The full set of entries must be copied exactly.

───── DATA EXTRACTS ─────

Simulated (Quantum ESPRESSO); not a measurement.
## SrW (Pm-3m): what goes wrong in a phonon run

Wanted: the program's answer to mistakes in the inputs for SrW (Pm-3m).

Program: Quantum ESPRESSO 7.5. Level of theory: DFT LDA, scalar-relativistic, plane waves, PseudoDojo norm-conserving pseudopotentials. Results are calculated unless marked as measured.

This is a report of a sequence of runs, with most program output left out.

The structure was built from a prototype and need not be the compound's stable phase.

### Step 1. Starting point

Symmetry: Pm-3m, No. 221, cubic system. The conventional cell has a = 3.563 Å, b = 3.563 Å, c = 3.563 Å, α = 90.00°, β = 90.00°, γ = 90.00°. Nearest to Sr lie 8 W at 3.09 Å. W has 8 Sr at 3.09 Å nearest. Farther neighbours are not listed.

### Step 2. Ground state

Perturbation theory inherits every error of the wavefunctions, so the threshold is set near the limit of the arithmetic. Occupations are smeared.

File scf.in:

─────

**PROBLEM SOLUTION**
Simulated (Quantum ESPRESSO); not a measurement.
## SrW (Pm-3m): what goes wrong in a phonon run

Wanted: the program's answer to mistakes in the inputs for SrW (Pm-3m).

Program: Quantum ESPRESSO 7.5. Level of theory: DFT LDA, scalar-relativistic, plane waves, PseudoDojo norm-conserving pseudopotentials. Results are calculated unless marked as measured.

This is a report of a sequence of runs, with most program output left out.

The structure was built from a prototype and need not be the compound's stable phase.

### Step 1. Starting point

Symmetry: Pm-3m, No. 221, cubic system. The conventional cell has a = 3.563 Å, b = 3.563 Å, c = 3.563 Å, α = 90.00°, β = 90.00°, γ = 90.00°. Nearest to Sr lie 8 W at 3.09 Å. W has 8 Sr at 3.09 Å nearest. Farther neighbours are not listed.

### Step 2. Ground state

Perturbation theory inherits every error of the wavefunctions, so the threshold is set near the limit of the arithmetic. Occupations are smeared.

File scf.in:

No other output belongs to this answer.